Exercise:
Starting at the first line of the listing below and ending at the line with "### Step 1. Starting point", copy each line exactly.

** Data under study follows **
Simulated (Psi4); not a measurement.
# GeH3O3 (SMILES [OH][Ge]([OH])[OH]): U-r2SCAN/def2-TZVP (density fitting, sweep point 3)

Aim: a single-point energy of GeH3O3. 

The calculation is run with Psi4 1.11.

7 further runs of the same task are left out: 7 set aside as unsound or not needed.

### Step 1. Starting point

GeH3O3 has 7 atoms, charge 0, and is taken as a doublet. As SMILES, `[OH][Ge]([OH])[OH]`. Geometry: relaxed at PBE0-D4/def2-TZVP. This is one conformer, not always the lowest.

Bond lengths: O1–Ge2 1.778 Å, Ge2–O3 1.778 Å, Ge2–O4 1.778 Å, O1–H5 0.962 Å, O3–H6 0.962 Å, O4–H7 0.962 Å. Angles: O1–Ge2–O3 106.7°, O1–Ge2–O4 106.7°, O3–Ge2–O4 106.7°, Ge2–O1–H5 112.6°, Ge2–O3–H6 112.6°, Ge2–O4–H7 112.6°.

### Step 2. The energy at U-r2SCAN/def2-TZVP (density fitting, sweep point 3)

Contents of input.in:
** End of Data under study **

Problem solution:
Simulated (Psi4); not a measurement.
# GeH3O3 (SMILES [OH][Ge]([OH])[OH]): U-r2SCAN/def2-TZVP (density fitting, sweep point 3)

Aim: a single-point energy of GeH3O3. 

The calculation is run with Psi4 1.11.

7 further runs of the same task are left out: 7 set aside as unsound or not needed.

### Step 1. Starting point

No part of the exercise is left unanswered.